Extracted entries>
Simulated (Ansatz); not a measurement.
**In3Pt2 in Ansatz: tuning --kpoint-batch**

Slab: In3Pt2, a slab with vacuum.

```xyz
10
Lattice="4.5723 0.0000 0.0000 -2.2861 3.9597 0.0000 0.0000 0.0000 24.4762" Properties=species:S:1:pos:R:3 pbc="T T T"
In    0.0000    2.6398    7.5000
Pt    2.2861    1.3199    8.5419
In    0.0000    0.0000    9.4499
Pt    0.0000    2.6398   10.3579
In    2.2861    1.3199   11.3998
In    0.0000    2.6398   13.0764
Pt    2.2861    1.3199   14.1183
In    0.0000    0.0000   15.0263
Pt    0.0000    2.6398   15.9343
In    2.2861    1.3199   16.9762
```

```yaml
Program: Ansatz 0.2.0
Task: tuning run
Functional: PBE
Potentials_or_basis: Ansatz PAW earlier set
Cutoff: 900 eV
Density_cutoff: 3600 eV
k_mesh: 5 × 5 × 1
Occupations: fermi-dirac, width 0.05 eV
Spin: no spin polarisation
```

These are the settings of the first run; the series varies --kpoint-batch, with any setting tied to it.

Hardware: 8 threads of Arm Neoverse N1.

Task item>
Nothing in the records may be altered; restate them word for word.

Written solution>
Simulated (Ansatz); not a measurement.
**In3Pt2 in Ansatz: tuning --kpoint-batch**

Slab: In3Pt2, a slab with vacuum.

```xyz
10
Lattice="4.5723 0.0000 0.0000 -2.2861 3.9597 0.0000 0.0000 0.0000 24.4762" Properties=species:S:1:pos:R:3 pbc="T T T"
In    0.0000    2.6398    7.5000
Pt    2.2861    1.3199    8.5419
In    0.0000    0.0000    9.4499
Pt    0.0000    2.6398   10.3579
In    2.2861    1.3199   11.3998
In    0.0000    2.6398   13.0764
Pt    2.2861    1.3199   14.1183
In    0.0000    0.0000   15.0263
Pt    0.0000    2.6398   15.9343
In    2.2861    1.3199   16.9762
```

```yaml
Program: Ansatz 0.2.0
Task: tuning run
Functional: PBE
Potentials_or_basis: Ansatz PAW earlier set
Cutoff: 900 eV
Density_cutoff: 3600 eV
k_mesh: 5 × 5 × 1
Occupations: fermi-dirac, width 0.05 eV
Spin: no spin polarisation
```

These are the settings of the first run; the series varies --kpoint-batch, with any setting tied to it.

Hardware: 8 threads of Arm Neoverse N1.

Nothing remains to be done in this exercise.